SUPPLIED DATA >>
---------------

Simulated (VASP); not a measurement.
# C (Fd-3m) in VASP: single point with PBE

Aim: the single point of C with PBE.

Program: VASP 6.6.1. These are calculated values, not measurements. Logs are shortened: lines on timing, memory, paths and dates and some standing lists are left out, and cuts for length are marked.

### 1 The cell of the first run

---------------

REQUIREMENT >>
The material above needs to be reproduced exactly as written.

RESPONSE >>
Simulated (VASP); not a measurement.
# C (Fd-3m) in VASP: single point with PBE

Aim: the single point of C with PBE.

Program: VASP 6.6.1. These are calculated values, not measurements. Logs are shortened: lines on timing, memory, paths and dates and some standing lists are left out, and cuts for length are marked.

### 1 The cell of the first run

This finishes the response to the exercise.